WORK TASK:
Reproduce, exactly, the lines of the material below from the line containing "ABINIT 10.8.3; PBE" through the line containing "It took 7.2", with both end lines included and nothing else.

DATASET CONTENT:
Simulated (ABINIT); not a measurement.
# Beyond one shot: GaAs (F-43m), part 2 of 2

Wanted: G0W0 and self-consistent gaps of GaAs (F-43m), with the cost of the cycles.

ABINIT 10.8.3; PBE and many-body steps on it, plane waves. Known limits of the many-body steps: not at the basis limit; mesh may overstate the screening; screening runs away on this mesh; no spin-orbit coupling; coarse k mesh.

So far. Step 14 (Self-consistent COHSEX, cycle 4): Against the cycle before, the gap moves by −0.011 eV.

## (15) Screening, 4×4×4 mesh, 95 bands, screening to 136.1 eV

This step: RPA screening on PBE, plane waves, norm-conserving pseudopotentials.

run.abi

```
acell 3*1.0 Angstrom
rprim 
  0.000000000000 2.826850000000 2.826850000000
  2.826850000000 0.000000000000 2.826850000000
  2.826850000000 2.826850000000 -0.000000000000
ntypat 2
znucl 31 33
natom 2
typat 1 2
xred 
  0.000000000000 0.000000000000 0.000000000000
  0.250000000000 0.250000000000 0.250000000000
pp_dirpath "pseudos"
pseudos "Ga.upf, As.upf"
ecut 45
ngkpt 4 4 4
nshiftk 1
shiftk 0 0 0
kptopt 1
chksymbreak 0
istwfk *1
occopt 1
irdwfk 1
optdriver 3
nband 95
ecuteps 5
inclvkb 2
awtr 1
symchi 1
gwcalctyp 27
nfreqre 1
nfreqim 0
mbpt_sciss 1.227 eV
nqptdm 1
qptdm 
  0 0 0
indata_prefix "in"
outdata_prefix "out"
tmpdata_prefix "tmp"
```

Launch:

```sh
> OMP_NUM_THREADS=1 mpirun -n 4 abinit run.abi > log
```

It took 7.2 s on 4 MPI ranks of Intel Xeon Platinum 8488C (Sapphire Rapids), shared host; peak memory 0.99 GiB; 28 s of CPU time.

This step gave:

SOLUTION:
ABINIT 10.8.3; PBE and many-body steps on it, plane waves. Known limits of the many-body steps: not at the basis limit; mesh may overstate the screening; screening runs away on this mesh; no spin-orbit coupling; coarse k mesh.

So far. Step 14 (Self-consistent COHSEX, cycle 4): Against the cycle before, the gap moves by −0.011 eV.

## (15) Screening, 4×4×4 mesh, 95 bands, screening to 136.1 eV

This step: RPA screening on PBE, plane waves, norm-conserving pseudopotentials.

run.abi

```
acell 3*1.0 Angstrom
rprim 
  0.000000000000 2.826850000000 2.826850000000
  2.826850000000 0.000000000000 2.826850000000
  2.826850000000 2.826850000000 -0.000000000000
ntypat 2
znucl 31 33
natom 2
typat 1 2
xred 
  0.000000000000 0.000000000000 0.000000000000
  0.250000000000 0.250000000000 0.250000000000
pp_dirpath "pseudos"
pseudos "Ga.upf, As.upf"
ecut 45
ngkpt 4 4 4
nshiftk 1
shiftk 0 0 0
kptopt 1
chksymbreak 0
istwfk *1
occopt 1
irdwfk 1
optdriver 3
nband 95
ecuteps 5
inclvkb 2
awtr 1
symchi 1
gwcalctyp 27
nfreqre 1
nfreqim 0
mbpt_sciss 1.227 eV
nqptdm 1
qptdm 
  0 0 0
indata_prefix "in"
outdata_prefix "out"
tmpdata_prefix "tmp"
```

Launch:

```sh
> OMP_NUM_THREADS=1 mpirun -n 4 abinit run.abi > log
```

It took 7.2 s on 4 MPI ranks of Intel Xeon Platinum 8488C (Sapphire Rapids), shared host; peak memory 0.99 GiB; 28 s of CPU time.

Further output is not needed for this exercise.